:: REQUIRED ACTION ::
The entries below are to be repeated exactly as they stand.

:: RECORDED DATA ::
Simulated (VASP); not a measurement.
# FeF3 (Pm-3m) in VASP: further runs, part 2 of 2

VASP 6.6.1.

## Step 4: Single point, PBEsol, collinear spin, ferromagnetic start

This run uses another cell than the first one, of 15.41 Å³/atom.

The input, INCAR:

:: WRITTEN REPLY ::
Simulated (VASP); not a measurement.
# FeF3 (Pm-3m) in VASP: further runs, part 2 of 2

VASP 6.6.1.

## Step 4: Single point, PBEsol, collinear spin, ferromagnetic start

This run uses another cell than the first one, of 15.41 Å³/atom.

The input, INCAR:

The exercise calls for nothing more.